*** DATA FOR ANALYSIS Section Begins ***

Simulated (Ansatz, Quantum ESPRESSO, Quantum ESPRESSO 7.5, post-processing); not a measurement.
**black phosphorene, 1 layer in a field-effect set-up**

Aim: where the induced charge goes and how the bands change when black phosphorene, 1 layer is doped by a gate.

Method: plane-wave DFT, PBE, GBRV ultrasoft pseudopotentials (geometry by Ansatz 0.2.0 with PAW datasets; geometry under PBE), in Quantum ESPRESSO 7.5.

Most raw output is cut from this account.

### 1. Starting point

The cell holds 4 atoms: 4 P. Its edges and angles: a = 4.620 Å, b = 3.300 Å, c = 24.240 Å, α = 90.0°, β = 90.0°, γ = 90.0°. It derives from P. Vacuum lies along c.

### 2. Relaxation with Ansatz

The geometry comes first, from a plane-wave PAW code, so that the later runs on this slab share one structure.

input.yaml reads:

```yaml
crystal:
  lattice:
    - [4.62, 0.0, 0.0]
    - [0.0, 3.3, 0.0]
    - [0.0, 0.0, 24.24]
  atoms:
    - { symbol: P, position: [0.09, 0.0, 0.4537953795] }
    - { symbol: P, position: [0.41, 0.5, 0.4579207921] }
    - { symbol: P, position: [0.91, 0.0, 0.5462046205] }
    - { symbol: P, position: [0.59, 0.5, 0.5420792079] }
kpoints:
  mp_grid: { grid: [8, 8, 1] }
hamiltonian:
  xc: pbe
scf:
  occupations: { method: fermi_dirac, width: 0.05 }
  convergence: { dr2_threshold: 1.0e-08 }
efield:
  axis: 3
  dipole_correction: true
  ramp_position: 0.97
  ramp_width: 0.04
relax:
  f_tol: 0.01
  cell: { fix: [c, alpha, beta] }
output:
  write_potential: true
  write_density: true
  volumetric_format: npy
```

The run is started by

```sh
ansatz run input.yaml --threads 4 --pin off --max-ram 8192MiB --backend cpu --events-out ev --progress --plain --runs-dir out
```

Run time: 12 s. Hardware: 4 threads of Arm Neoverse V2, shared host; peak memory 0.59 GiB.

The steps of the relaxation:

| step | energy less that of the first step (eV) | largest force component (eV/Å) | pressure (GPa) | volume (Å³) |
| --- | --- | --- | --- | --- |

*** DATA FOR ANALYSIS Section Ends ***

## [EXERCISE]
Beginning with the first line of the records above, reproduce each line exactly, ending at the line that contains "### 2. Relaxation with Ansatz", and leave out everything else.

## [TASK SOLUTION]
Simulated (Ansatz, Quantum ESPRESSO, Quantum ESPRESSO 7.5, post-processing); not a measurement.
**black phosphorene, 1 layer in a field-effect set-up**

Aim: where the induced charge goes and how the bands change when black phosphorene, 1 layer is doped by a gate.

Method: plane-wave DFT, PBE, GBRV ultrasoft pseudopotentials (geometry by Ansatz 0.2.0 with PAW datasets; geometry under PBE), in Quantum ESPRESSO 7.5.

Most raw output is cut from this account.

### 1. Starting point

The cell holds 4 atoms: 4 P. Its edges and angles: a = 4.620 Å, b = 3.300 Å, c = 24.240 Å, α = 90.0°, β = 90.0°, γ = 90.0°. It derives from P. Vacuum lies along c.

### 2. Relaxation with Ansatz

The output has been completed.